[Entries shown]:
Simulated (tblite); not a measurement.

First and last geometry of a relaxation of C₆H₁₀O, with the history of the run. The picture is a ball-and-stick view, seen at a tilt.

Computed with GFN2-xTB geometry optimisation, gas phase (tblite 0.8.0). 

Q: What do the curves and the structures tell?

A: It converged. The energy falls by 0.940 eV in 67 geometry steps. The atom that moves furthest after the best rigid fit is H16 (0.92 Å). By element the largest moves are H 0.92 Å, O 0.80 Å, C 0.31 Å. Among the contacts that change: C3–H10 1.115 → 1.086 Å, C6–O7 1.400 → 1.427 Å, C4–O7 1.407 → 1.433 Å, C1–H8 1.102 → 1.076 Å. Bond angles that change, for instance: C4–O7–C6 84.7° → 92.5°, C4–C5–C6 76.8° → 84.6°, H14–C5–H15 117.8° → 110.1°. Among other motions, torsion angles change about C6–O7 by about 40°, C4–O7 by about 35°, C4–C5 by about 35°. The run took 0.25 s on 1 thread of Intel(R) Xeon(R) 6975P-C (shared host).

[Assigned task]:
Find the line with "Computed with GFN2-xTB" in the material above. Reproduce it and each line after it up to and including the line with "Q: What do the".

[Written answer]:
Computed with GFN2-xTB geometry optimisation, gas phase (tblite 0.8.0). 

Q: What do the curves and the structures tell?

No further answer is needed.